Assigned task: Could you return the full listing below exactly as it appears?

Information provided:
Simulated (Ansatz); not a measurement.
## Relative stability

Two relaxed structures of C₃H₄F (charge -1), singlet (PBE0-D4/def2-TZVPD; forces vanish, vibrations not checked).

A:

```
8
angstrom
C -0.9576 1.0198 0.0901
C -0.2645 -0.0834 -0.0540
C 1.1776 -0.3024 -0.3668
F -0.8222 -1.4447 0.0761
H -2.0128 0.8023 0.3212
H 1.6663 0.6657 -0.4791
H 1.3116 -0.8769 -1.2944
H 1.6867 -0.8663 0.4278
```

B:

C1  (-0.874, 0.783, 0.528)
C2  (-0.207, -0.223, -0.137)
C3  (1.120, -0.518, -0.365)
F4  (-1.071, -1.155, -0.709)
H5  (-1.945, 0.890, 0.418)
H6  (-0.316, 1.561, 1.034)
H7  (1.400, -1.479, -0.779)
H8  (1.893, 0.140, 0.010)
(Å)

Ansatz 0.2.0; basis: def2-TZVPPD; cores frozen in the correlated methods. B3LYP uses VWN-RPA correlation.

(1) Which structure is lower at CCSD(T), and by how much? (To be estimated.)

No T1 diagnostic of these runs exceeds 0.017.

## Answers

Response area:
Simulated (Ansatz); not a measurement.
## Relative stability

Two relaxed structures of C₃H₄F (charge -1), singlet (PBE0-D4/def2-TZVPD; forces vanish, vibrations not checked).

A:

```
8
angstrom
C -0.9576 1.0198 0.0901
C -0.2645 -0.0834 -0.0540
C 1.1776 -0.3024 -0.3668
F -0.8222 -1.4447 0.0761
H -2.0128 0.8023 0.3212
H 1.6663 0.6657 -0.4791
H 1.3116 -0.8769 -1.2944
H 1.6867 -0.8663 0.4278
```

B:

C1  (-0.874, 0.783, 0.528)
C2  (-0.207, -0.223, -0.137)
C3  (1.120, -0.518, -0.365)
F4  (-1.071, -1.155, -0.709)
H5  (-1.945, 0.890, 0.418)
H6  (-0.316, 1.561, 1.034)
H7  (1.400, -1.479, -0.779)
H8  (1.893, 0.140, 0.010)
(Å)

Ansatz 0.2.0; basis: def2-TZVPPD; cores frozen in the correlated methods. B3LYP uses VWN-RPA correlation.

(1) Which structure is lower at CCSD(T), and by how much? (To be estimated.)

No T1 diagnostic of these runs exceeds 0.017.

## Answers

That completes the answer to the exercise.